▶ Listed entries
....
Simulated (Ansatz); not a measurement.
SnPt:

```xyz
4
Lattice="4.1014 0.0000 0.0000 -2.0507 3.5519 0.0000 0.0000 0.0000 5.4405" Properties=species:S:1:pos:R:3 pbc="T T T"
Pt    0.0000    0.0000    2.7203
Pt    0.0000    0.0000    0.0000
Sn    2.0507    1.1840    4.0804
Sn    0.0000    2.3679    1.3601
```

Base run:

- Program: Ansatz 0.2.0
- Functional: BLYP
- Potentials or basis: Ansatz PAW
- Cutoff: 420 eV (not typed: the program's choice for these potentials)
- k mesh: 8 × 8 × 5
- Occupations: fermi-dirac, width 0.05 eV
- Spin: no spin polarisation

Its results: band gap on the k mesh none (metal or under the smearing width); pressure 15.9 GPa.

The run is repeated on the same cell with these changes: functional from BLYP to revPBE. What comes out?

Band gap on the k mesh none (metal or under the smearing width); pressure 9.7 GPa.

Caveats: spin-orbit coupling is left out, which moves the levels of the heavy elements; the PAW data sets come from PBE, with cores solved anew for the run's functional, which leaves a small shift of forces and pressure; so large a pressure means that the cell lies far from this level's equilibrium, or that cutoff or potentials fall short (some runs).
....

▶ Required action
Everything in the listing needs to be duplicated exactly, line for line.

▶ Written answer
Simulated (Ansatz); not a measurement.
SnPt:

```xyz
4
Lattice="4.1014 0.0000 0.0000 -2.0507 3.5519 0.0000 0.0000 0.0000 5.4405" Properties=species:S:1:pos:R:3 pbc="T T T"
Pt    0.0000    0.0000    2.7203
Pt    0.0000    0.0000    0.0000
Sn    2.0507    1.1840    4.0804
Sn    0.0000    2.3679    1.3601
```

Base run:

- Program: Ansatz 0.2.0
- Functional: BLYP
- Potentials or basis: Ansatz PAW
- Cutoff: 420 eV (not typed: the program's choice for these potentials)
- k mesh: 8 × 8 × 5
- Occupations: fermi-dirac, width 0.05 eV
- Spin: no spin polarisation

Its results: band gap on the k mesh none (metal or under the smearing width); pressure 15.9 GPa.

The run is repeated on the same cell with these changes: functional from BLYP to revPBE. What comes out?

Band gap on the k mesh none (metal or under the smearing width); pressure 9.7 GPa.

Caveats: spin-orbit coupling is left out, which moves the levels of the heavy elements; the PAW data sets come from PBE, with cores solved anew for the run's functional, which leaves a small shift of forces and pressure; so large a pressure means that the cell lies far from this level's equilibrium, or that cutoff or potentials fall short (some runs).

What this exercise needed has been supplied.